REQUIRED ACTION:
Every line from the beginning of the data through the line containing "Result: B1g 193, B3g" should be reproduced exactly, and no further lines should be output.

------------------------------
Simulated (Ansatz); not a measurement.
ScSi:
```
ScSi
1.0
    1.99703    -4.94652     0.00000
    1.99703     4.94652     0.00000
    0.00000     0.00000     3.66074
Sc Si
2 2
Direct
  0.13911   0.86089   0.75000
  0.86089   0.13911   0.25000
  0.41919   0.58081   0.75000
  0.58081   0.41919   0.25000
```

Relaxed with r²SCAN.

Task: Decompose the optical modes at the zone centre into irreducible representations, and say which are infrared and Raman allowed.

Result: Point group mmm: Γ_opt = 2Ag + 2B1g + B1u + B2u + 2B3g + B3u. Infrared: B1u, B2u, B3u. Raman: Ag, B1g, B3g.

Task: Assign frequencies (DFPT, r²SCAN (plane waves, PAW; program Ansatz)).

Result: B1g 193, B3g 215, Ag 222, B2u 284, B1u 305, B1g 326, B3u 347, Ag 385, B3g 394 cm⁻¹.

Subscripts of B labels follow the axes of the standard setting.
------------------------------

PROBLEM SOLUTION:
Simulated (Ansatz); not a measurement.
ScSi:
```
ScSi
1.0
    1.99703    -4.94652     0.00000
    1.99703     4.94652     0.00000
    0.00000     0.00000     3.66074
Sc Si
2 2
Direct
  0.13911   0.86089   0.75000
  0.86089   0.13911   0.25000
  0.41919   0.58081   0.75000
  0.58081   0.41919   0.25000
```

Relaxed with r²SCAN.

Task: Decompose the optical modes at the zone centre into irreducible representations, and say which are infrared and Raman allowed.

Result: Point group mmm: Γ_opt = 2Ag + 2B1g + B1u + B2u + 2B3g + B3u. Infrared: B1u, B2u, B3u. Raman: Ag, B1g, B3g.

Task: Assign frequencies (DFPT, r²SCAN (plane waves, PAW; program Ansatz)).

Result: B1g 193, B3g 215, Ag 222, B2u 284, B1u 305, B1g 326, B3u 347, Ag 385, B3g 394 cm⁻¹.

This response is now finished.